#### Entries supplied ####

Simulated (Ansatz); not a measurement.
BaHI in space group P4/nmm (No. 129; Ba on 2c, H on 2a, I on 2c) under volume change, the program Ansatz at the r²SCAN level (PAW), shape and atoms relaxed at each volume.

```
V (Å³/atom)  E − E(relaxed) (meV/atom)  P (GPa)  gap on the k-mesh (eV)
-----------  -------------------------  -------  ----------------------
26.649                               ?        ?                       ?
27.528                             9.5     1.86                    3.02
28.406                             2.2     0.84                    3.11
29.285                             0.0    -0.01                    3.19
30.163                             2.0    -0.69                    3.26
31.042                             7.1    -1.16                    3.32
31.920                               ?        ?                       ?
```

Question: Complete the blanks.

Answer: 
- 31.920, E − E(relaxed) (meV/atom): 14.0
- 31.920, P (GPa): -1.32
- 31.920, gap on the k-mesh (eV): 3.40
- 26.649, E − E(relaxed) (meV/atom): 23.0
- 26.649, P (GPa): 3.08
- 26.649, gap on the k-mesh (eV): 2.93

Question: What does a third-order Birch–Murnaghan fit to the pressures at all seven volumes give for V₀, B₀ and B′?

####

Work order: Copy the lines above exactly, from the very first through the one containing "- 26.649, gap on the k-mesh (eV): 2.93", and include no other line.

Exercise result:
Simulated (Ansatz); not a measurement.
BaHI in space group P4/nmm (No. 129; Ba on 2c, H on 2a, I on 2c) under volume change, the program Ansatz at the r²SCAN level (PAW), shape and atoms relaxed at each volume.

```
V (Å³/atom)  E − E(relaxed) (meV/atom)  P (GPa)  gap on the k-mesh (eV)
-----------  -------------------------  -------  ----------------------
26.649                               ?        ?                       ?
27.528                             9.5     1.86                    3.02
28.406                             2.2     0.84                    3.11
29.285                             0.0    -0.01                    3.19
30.163                             2.0    -0.69                    3.26
31.042                             7.1    -1.16                    3.32
31.920                               ?        ?                       ?
```

Question: Complete the blanks.

Answer: 
- 31.920, E − E(relaxed) (meV/atom): 14.0
- 31.920, P (GPa): -1.32
- 31.920, gap on the k-mesh (eV): 3.40
- 26.649, E − E(relaxed) (meV/atom): 23.0
- 26.649, P (GPa): 3.08
- 26.649, gap on the k-mesh (eV): 2.93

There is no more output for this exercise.